Requirement: From top to bottom, write out the listing exactly.

Segment Open

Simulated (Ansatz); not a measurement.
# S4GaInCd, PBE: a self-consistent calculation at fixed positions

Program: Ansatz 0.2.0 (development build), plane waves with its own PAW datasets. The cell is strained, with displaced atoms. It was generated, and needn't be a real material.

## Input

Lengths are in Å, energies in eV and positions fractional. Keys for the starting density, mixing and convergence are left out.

Segment Closed

Your solution:
Simulated (Ansatz); not a measurement.
# S4GaInCd, PBE: a self-consistent calculation at fixed positions

Program: Ansatz 0.2.0 (development build), plane waves with its own PAW datasets. The cell is strained, with displaced atoms. It was generated, and needn't be a real material.

## Input

Lengths are in Å, energies in eV and positions fractional. Keys for the starting density, mixing and convergence are left out.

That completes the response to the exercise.